===== Information provided

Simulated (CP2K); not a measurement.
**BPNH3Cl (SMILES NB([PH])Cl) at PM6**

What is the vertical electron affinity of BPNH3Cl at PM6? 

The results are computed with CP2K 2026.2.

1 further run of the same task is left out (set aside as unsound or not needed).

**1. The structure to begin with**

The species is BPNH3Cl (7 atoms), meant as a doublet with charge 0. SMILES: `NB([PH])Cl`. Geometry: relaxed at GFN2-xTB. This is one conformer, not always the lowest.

==========

# Work instruction
The reply should consist of the records, reproduced exactly.

# Result
Simulated (CP2K); not a measurement.
**BPNH3Cl (SMILES NB([PH])Cl) at PM6**

What is the vertical electron affinity of BPNH3Cl at PM6? 

The results are computed with CP2K 2026.2.

1 further run of the same task is left out (set aside as unsound or not needed).

**1. The structure to begin with**

The species is BPNH3Cl (7 atoms), meant as a doublet with charge 0. SMILES: `NB([PH])Cl`. Geometry: relaxed at GFN2-xTB. This is one conformer, not always the lowest.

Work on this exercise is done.